────────────────

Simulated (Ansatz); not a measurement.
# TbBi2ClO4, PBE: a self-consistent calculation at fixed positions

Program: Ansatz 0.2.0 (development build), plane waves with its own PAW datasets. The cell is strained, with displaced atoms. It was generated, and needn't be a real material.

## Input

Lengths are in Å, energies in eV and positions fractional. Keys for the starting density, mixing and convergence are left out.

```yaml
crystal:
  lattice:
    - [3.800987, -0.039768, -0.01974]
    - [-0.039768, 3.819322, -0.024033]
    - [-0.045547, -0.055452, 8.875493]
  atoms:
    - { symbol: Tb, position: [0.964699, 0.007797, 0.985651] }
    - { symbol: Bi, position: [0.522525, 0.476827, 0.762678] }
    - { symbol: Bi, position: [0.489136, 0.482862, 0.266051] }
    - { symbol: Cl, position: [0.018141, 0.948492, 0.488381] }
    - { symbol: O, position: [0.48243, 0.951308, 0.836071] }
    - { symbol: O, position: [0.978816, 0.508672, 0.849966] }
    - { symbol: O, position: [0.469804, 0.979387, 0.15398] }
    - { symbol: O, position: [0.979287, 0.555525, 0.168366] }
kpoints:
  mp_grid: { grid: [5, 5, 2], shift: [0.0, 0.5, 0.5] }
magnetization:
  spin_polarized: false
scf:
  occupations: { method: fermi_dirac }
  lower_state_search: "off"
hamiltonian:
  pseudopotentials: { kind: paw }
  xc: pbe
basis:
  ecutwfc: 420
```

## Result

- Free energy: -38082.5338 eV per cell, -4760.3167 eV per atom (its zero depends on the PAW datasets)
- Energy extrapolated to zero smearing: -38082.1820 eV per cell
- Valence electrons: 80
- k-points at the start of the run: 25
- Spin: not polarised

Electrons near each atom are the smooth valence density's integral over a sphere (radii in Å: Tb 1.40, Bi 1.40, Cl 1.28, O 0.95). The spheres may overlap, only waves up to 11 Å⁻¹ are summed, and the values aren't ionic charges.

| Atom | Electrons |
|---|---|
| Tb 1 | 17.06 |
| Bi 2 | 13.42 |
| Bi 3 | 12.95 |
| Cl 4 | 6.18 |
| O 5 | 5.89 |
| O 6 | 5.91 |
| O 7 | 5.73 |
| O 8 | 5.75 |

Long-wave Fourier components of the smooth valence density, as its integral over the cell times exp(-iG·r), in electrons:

────────────────

*Action item*:
In the listing above, find the line containing "# TbBi2ClO4, PBE: a" and the line containing "- Spin: not polarised", then quote both, plus every line between them, exactly as written.

*Written solution*:
# TbBi2ClO4, PBE: a self-consistent calculation at fixed positions

Program: Ansatz 0.2.0 (development build), plane waves with its own PAW datasets. The cell is strained, with displaced atoms. It was generated, and needn't be a real material.

## Input

Lengths are in Å, energies in eV and positions fractional. Keys for the starting density, mixing and convergence are left out.

```yaml
crystal:
  lattice:
    - [3.800987, -0.039768, -0.01974]
    - [-0.039768, 3.819322, -0.024033]
    - [-0.045547, -0.055452, 8.875493]
  atoms:
    - { symbol: Tb, position: [0.964699, 0.007797, 0.985651] }
    - { symbol: Bi, position: [0.522525, 0.476827, 0.762678] }
    - { symbol: Bi, position: [0.489136, 0.482862, 0.266051] }
    - { symbol: Cl, position: [0.018141, 0.948492, 0.488381] }
    - { symbol: O, position: [0.48243, 0.951308, 0.836071] }
    - { symbol: O, position: [0.978816, 0.508672, 0.849966] }
    - { symbol: O, position: [0.469804, 0.979387, 0.15398] }
    - { symbol: O, position: [0.979287, 0.555525, 0.168366] }
kpoints:
  mp_grid: { grid: [5, 5, 2], shift: [0.0, 0.5, 0.5] }
magnetization:
  spin_polarized: false
scf:
  occupations: { method: fermi_dirac }
  lower_state_search: "off"
hamiltonian:
  pseudopotentials: { kind: paw }
  xc: pbe
basis:
  ecutwfc: 420
```

## Result

- Free energy: -38082.5338 eV per cell, -4760.3167 eV per atom (its zero depends on the PAW datasets)
- Energy extrapolated to zero smearing: -38082.1820 eV per cell
- Valence electrons: 80
- k-points at the start of the run: 25
- Spin: not polarised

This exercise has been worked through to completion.